━━━━━━━━

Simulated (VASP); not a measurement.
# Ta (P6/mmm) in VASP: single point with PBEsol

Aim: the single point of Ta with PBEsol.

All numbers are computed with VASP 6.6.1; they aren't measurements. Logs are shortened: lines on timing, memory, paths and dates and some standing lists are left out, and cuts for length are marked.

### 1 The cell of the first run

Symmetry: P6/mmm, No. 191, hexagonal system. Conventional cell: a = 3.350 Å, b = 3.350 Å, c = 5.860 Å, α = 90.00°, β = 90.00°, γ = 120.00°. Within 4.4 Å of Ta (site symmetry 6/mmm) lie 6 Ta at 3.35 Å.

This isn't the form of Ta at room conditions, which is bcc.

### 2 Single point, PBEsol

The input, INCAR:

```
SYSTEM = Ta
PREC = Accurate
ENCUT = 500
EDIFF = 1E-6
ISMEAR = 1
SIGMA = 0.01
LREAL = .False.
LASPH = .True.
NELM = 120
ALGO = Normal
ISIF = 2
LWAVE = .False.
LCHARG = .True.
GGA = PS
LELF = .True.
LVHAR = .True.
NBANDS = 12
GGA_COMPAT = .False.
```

━━━━━━━━

Required action>
What the exercise asks for is the listing above, retyped in full.

Exercise answer>
Simulated (VASP); not a measurement.
# Ta (P6/mmm) in VASP: single point with PBEsol

Aim: the single point of Ta with PBEsol.

All numbers are computed with VASP 6.6.1; they aren't measurements. Logs are shortened: lines on timing, memory, paths and dates and some standing lists are left out, and cuts for length are marked.

### 1 The cell of the first run

Symmetry: P6/mmm, No. 191, hexagonal system. Conventional cell: a = 3.350 Å, b = 3.350 Å, c = 5.860 Å, α = 90.00°, β = 90.00°, γ = 120.00°. Within 4.4 Å of Ta (site symmetry 6/mmm) lie 6 Ta at 3.35 Å.

This isn't the form of Ta at room conditions, which is bcc.

### 2 Single point, PBEsol

The input, INCAR:

```
SYSTEM = Ta
PREC = Accurate
ENCUT = 500
EDIFF = 1E-6
ISMEAR = 1
SIGMA = 0.01
LREAL = .False.
LASPH = .True.
NELM = 120
ALGO = Normal
ISIF = 2
LWAVE = .False.
LCHARG = .True.
GGA = PS
LELF = .True.
LVHAR = .True.
NBANDS = 12
GGA_COMPAT = .False.
```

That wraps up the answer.